| REQUIREMENT |
In the entries that follow, the lines from the one with "peak?** At Γ." through the one with "is 1.54 eV." are the ones to write out, exactly and with both ends included. Nothing else should appear.

| INFORMATION PROVIDED |

--- START ---

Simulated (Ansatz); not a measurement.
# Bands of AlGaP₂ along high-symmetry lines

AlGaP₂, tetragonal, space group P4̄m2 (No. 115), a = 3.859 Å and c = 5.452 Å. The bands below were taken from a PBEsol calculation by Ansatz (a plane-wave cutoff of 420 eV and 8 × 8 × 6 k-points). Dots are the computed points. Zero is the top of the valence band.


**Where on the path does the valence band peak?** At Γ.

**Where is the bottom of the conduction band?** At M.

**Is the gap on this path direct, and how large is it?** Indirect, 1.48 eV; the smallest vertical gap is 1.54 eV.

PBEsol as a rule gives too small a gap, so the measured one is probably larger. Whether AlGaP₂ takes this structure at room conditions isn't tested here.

--- END ---

| TASK RESULT |
**Where on the path does the valence band peak?** At Γ.

**Where is the bottom of the conduction band?** At M.

**Is the gap on this path direct, and how large is it?** Indirect, 1.48 eV; the smallest vertical gap is 1.54 eV.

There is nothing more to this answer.